=== Begin Enclosure ===
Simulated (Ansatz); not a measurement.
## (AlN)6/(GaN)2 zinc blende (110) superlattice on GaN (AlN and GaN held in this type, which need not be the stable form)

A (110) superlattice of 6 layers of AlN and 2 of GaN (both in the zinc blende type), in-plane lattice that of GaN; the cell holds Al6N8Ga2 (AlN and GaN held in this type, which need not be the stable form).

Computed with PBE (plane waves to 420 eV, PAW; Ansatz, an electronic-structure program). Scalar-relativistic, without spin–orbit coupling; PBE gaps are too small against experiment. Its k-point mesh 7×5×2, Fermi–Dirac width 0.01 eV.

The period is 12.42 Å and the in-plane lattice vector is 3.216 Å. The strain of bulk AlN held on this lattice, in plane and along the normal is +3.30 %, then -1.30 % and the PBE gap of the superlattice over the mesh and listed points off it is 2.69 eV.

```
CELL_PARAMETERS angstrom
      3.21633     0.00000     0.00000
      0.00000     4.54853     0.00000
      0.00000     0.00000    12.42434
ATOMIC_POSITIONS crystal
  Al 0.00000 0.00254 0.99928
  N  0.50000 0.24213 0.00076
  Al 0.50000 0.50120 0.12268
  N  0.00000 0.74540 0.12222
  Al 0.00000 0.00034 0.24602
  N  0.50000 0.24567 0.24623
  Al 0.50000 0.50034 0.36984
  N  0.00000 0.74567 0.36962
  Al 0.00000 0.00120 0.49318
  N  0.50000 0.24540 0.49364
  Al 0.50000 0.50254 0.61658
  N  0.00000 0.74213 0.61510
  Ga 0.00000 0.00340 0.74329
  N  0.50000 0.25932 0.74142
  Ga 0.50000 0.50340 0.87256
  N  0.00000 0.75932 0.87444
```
=== End Enclosure ===

→ WORK TASK: Return a word-for-word copy of the lines above from the one holding "A (110) superlattice" through the one holding "Computed with PBE", with both of them included and nothing besides.

→ TASK ANSWER:
A (110) superlattice of 6 layers of AlN and 2 of GaN (both in the zinc blende type), in-plane lattice that of GaN; the cell holds Al6N8Ga2 (AlN and GaN held in this type, which need not be the stable form).

Computed with PBE (plane waves to 420 eV, PAW; Ansatz, an electronic-structure program). Scalar-relativistic, without spin–orbit coupling; PBE gaps are too small against experiment. Its k-point mesh 7×5×2, Fermi–Dirac width 0.01 eV.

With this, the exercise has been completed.